### DATASET
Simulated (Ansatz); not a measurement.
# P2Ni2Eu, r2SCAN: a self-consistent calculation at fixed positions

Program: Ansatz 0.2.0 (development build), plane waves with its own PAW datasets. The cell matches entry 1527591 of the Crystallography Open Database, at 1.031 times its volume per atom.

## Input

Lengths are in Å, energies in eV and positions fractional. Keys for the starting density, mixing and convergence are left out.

### ASSIGNMENT
If a line falls between the first line of the records and the line containing "# P2Ni2Eu, r2SCAN: a", inclusive, repeat it exactly; leave out all others.

### EXERCISE RESULT
Simulated (Ansatz); not a measurement.
# P2Ni2Eu, r2SCAN: a self-consistent calculation at fixed positions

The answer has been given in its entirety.